• [TASK ITEM]
All of the entries below are to be retyped exactly.

---------------

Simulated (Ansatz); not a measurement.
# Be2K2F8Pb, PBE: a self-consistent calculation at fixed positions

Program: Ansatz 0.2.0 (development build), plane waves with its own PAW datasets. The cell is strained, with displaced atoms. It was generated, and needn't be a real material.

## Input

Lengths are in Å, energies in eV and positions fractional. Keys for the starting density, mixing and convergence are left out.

---------------

• [TASK ANSWER]
Simulated (Ansatz); not a measurement.
# Be2K2F8Pb, PBE: a self-consistent calculation at fixed positions

Program: Ansatz 0.2.0 (development build), plane waves with its own PAW datasets. The cell is strained, with displaced atoms. It was generated, and needn't be a real material.

## Input

Lengths are in Å, energies in eV and positions fractional. Keys for the starting density, mixing and convergence are left out.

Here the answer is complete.